Give back the lines of the records exactly, starting at the first and ending at the one with "## 3 layers".

Start of Block

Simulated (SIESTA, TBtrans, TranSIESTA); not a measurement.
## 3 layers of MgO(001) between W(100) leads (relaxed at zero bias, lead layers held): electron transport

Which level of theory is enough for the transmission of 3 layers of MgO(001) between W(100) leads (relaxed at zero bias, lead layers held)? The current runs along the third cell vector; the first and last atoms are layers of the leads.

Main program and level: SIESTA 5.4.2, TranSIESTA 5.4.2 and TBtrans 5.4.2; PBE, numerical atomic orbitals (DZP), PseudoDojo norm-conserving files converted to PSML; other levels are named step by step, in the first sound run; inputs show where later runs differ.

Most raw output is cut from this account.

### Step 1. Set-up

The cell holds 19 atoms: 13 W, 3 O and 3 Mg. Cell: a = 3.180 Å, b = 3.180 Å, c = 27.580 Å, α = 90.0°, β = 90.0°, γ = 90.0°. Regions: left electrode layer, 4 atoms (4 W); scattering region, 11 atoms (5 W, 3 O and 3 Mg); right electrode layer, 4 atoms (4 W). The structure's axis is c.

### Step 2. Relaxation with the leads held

End of Block

> _Answer space_:
Simulated (SIESTA, TBtrans, TranSIESTA); not a measurement.
## 3 layers of MgO(001) between W(100) leads (relaxed at zero bias, lead layers held): electron transport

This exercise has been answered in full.